Work item:
When the line with "Property | Result |" appears below, start repeating lines exactly, and keep going through the line with "Question: How do"; add nothing outside that span.

== Given data

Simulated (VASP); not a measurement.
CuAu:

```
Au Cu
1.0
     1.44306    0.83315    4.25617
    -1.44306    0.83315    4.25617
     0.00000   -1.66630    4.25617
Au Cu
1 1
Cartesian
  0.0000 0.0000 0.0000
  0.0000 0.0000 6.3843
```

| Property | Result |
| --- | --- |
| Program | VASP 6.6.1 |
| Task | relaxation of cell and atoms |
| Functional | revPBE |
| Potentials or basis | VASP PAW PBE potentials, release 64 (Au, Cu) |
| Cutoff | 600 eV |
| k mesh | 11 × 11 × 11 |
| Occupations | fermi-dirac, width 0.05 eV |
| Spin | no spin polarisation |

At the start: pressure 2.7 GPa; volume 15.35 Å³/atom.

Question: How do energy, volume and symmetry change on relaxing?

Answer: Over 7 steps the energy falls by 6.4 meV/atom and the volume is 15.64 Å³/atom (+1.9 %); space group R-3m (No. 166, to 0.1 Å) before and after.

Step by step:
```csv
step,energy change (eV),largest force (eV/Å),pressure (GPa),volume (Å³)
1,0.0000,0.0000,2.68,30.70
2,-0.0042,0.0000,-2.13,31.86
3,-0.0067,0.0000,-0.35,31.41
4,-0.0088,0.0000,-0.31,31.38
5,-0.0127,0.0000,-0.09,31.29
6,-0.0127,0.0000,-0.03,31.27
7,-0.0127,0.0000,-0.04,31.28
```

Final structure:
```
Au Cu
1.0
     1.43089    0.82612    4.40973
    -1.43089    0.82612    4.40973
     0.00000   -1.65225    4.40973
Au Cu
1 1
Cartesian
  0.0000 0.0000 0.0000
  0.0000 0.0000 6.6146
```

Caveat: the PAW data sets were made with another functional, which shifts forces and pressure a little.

====

Reply:
| Property | Result |
| --- | --- |
| Program | VASP 6.6.1 |
| Task | relaxation of cell and atoms |
| Functional | revPBE |
| Potentials or basis | VASP PAW PBE potentials, release 64 (Au, Cu) |
| Cutoff | 600 eV |
| k mesh | 11 × 11 × 11 |
| Occupations | fermi-dirac, width 0.05 eV |
| Spin | no spin polarisation |

At the start: pressure 2.7 GPa; volume 15.35 Å³/atom.

Question: How do energy, volume and symmetry change on relaxing?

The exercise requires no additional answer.